+++

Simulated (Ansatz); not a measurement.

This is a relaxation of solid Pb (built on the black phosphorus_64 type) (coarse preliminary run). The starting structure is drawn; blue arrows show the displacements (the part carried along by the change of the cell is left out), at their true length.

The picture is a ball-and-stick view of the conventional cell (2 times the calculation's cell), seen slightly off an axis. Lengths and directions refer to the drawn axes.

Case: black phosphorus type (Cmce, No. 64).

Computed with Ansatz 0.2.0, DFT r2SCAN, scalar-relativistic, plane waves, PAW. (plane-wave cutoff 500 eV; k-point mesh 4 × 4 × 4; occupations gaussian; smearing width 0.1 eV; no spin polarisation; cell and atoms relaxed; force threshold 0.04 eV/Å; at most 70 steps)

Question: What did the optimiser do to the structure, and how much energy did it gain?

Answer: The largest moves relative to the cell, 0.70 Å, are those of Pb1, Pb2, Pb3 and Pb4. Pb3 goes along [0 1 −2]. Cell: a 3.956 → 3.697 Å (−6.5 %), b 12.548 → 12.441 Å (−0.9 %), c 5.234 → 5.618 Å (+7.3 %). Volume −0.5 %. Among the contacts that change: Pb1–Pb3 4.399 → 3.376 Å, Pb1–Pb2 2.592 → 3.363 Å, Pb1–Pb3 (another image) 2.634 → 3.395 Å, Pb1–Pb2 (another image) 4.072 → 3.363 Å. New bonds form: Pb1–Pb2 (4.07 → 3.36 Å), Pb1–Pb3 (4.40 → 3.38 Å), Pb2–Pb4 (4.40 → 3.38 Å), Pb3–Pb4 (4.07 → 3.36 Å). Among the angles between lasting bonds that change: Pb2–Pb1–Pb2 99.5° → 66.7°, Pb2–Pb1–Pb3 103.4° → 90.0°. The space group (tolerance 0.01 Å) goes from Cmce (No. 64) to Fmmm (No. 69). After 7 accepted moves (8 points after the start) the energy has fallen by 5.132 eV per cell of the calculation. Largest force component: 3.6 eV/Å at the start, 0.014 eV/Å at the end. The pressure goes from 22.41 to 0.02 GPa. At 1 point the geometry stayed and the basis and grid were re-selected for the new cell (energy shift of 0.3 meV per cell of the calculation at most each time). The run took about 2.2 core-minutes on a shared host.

+++

Work order -
Nothing but the lines from the beginning of the records through the line with "Question: What did" should appear, each printed exactly.

Your solution -
Simulated (Ansatz); not a measurement.

This is a relaxation of solid Pb (built on the black phosphorus_64 type) (coarse preliminary run). The starting structure is drawn; blue arrows show the displacements (the part carried along by the change of the cell is left out), at their true length.

The picture is a ball-and-stick view of the conventional cell (2 times the calculation's cell), seen slightly off an axis. Lengths and directions refer to the drawn axes.

Case: black phosphorus type (Cmce, No. 64).

Computed with Ansatz 0.2.0, DFT r2SCAN, scalar-relativistic, plane waves, PAW. (plane-wave cutoff 500 eV; k-point mesh 4 × 4 × 4; occupations gaussian; smearing width 0.1 eV; no spin polarisation; cell and atoms relaxed; force threshold 0.04 eV/Å; at most 70 steps)

Question: What did the optimiser do to the structure, and how much energy did it gain?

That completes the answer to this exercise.